*Work item*
Only one stretch of the listing below is wanted: every line from the first to the line containing "Potentials or basis: VASP", set down exactly.

*Given records*
● ● ●

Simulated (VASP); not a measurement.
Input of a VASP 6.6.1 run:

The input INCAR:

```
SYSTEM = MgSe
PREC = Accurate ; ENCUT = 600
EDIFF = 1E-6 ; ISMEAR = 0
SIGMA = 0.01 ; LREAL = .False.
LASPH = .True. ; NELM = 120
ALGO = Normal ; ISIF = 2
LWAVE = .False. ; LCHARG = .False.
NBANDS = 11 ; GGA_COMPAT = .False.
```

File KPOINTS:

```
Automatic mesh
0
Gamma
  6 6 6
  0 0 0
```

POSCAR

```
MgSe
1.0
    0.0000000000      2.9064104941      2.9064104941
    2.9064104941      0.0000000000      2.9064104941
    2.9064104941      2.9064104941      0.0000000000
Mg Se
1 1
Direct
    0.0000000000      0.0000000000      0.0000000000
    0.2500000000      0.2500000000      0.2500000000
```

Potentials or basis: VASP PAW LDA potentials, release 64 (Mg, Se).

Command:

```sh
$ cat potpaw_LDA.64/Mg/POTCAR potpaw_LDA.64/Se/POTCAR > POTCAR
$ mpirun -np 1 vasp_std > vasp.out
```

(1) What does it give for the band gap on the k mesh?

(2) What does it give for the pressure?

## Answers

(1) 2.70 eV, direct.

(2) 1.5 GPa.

● ● ●

*Problem solution*
Simulated (VASP); not a measurement.
Input of a VASP 6.6.1 run:

The input INCAR:

```
SYSTEM = MgSe
PREC = Accurate ; ENCUT = 600
EDIFF = 1E-6 ; ISMEAR = 0
SIGMA = 0.01 ; LREAL = .False.
LASPH = .True. ; NELM = 120
ALGO = Normal ; ISIF = 2
LWAVE = .False. ; LCHARG = .False.
NBANDS = 11 ; GGA_COMPAT = .False.
```

File KPOINTS:

```
Automatic mesh
0
Gamma
  6 6 6
  0 0 0
```

POSCAR

```
MgSe
1.0
    0.0000000000      2.9064104941      2.9064104941
    2.9064104941      0.0000000000      2.9064104941
    2.9064104941      2.9064104941      0.0000000000
Mg Se
1 1
Direct
    0.0000000000      0.0000000000      0.0000000000
    0.2500000000      0.2500000000      0.2500000000
```

Potentials or basis: VASP PAW LDA potentials, release 64 (Mg, Se).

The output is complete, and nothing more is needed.